→ **Exercise**
Write out each record again exactly as it stands.

^^^^

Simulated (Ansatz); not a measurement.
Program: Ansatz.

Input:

^^^^

→ **Written solution**
Simulated (Ansatz); not a measurement.
Program: Ansatz.

Input:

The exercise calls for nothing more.